## WORK ORDER
Make an exact copy of the entries that come next.

····················
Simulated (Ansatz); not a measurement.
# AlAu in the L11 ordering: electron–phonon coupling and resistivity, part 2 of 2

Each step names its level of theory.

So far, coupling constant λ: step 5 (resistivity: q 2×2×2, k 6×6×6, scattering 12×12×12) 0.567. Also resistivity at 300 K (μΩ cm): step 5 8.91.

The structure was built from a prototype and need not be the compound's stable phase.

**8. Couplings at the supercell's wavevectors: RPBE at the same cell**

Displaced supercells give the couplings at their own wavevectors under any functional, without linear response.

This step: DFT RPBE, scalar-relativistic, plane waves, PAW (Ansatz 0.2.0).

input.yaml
····················

## RESPONSE
Simulated (Ansatz); not a measurement.
# AlAu in the L11 ordering: electron–phonon coupling and resistivity, part 2 of 2

Each step names its level of theory.

So far, coupling constant λ: step 5 (resistivity: q 2×2×2, k 6×6×6, scattering 12×12×12) 0.567. Also resistivity at 300 K (μΩ cm): step 5 8.91.

The structure was built from a prototype and need not be the compound's stable phase.

**8. Couplings at the supercell's wavevectors: RPBE at the same cell**

Displaced supercells give the couplings at their own wavevectors under any functional, without linear response.

This step: DFT RPBE, scalar-relativistic, plane waves, PAW (Ansatz 0.2.0).

input.yaml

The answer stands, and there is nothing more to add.